Work task |
Reproduce the lines of the listing exactly, beginning at the top, until the line with "0.158 | no |" has been reproduced too.

Given entries |
==============================
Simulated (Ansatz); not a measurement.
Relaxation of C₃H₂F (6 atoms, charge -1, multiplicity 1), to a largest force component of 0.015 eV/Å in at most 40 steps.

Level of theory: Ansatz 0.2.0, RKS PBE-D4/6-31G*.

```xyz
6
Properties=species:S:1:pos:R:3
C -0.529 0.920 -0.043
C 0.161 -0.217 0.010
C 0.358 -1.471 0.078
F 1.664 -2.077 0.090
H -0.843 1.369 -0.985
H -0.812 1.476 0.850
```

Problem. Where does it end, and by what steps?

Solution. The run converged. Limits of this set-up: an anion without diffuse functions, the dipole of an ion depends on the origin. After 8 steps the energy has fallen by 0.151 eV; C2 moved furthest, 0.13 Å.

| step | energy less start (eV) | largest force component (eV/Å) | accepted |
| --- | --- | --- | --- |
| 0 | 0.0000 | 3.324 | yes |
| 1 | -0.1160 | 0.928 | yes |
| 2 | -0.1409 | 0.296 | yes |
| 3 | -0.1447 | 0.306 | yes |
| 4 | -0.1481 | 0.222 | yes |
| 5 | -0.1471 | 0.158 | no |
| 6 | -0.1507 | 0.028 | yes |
==============================

Solution |
Simulated (Ansatz); not a measurement.
Relaxation of C₃H₂F (6 atoms, charge -1, multiplicity 1), to a largest force component of 0.015 eV/Å in at most 40 steps.

Level of theory: Ansatz 0.2.0, RKS PBE-D4/6-31G*.

```xyz
6
Properties=species:S:1:pos:R:3
C -0.529 0.920 -0.043
C 0.161 -0.217 0.010
C 0.358 -1.471 0.078
F 1.664 -2.077 0.090
H -0.843 1.369 -0.985
H -0.812 1.476 0.850
```

Problem. Where does it end, and by what steps?

Solution. The run converged. Limits of this set-up: an anion without diffuse functions, the dipole of an ion depends on the origin. After 8 steps the energy has fallen by 0.151 eV; C2 moved furthest, 0.13 Å.

| step | energy less start (eV) | largest force component (eV/Å) | accepted |
| --- | --- | --- | --- |
| 0 | 0.0000 | 3.324 | yes |
| 1 | -0.1160 | 0.928 | yes |
| 2 | -0.1409 | 0.296 | yes |
| 3 | -0.1447 | 0.306 | yes |
| 4 | -0.1481 | 0.222 | yes |
| 5 | -0.1471 | 0.158 | no |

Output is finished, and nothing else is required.